INFORMATION SUPPLIED —
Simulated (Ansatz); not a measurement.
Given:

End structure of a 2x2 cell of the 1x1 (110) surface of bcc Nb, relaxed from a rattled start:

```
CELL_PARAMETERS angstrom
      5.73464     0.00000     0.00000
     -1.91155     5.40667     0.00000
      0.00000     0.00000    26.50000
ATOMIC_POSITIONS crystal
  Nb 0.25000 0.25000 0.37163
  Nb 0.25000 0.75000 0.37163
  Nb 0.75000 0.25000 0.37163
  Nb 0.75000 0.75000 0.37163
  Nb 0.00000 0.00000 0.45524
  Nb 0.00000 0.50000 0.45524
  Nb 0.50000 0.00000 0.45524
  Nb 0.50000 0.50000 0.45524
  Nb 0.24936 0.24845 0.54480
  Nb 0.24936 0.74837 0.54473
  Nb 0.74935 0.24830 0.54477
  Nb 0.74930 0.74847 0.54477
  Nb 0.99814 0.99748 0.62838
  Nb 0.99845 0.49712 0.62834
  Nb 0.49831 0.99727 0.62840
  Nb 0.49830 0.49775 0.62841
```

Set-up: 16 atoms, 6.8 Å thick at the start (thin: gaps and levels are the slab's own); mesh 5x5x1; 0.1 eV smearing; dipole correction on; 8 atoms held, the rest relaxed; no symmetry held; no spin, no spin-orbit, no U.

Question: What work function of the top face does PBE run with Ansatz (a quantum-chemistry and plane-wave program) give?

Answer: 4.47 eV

BRIEF —
Everything from the first line of the records through the line containing "Question: What work" is to be set down exactly, while later lines are left out.

RESULT —
Simulated (Ansatz); not a measurement.
Given:

End structure of a 2x2 cell of the 1x1 (110) surface of bcc Nb, relaxed from a rattled start:

```
CELL_PARAMETERS angstrom
      5.73464     0.00000     0.00000
     -1.91155     5.40667     0.00000
      0.00000     0.00000    26.50000
ATOMIC_POSITIONS crystal
  Nb 0.25000 0.25000 0.37163
  Nb 0.25000 0.75000 0.37163
  Nb 0.75000 0.25000 0.37163
  Nb 0.75000 0.75000 0.37163
  Nb 0.00000 0.00000 0.45524
  Nb 0.00000 0.50000 0.45524
  Nb 0.50000 0.00000 0.45524
  Nb 0.50000 0.50000 0.45524
  Nb 0.24936 0.24845 0.54480
  Nb 0.24936 0.74837 0.54473
  Nb 0.74935 0.24830 0.54477
  Nb 0.74930 0.74847 0.54477
  Nb 0.99814 0.99748 0.62838
  Nb 0.99845 0.49712 0.62834
  Nb 0.49831 0.99727 0.62840
  Nb 0.49830 0.49775 0.62841
```

Set-up: 16 atoms, 6.8 Å thick at the start (thin: gaps and levels are the slab's own); mesh 5x5x1; 0.1 eV smearing; dipole correction on; 8 atoms held, the rest relaxed; no symmetry held; no spin, no spin-orbit, no U.

Question: What work function of the top face does PBE run with Ansatz (a quantum-chemistry and plane-wave program) give?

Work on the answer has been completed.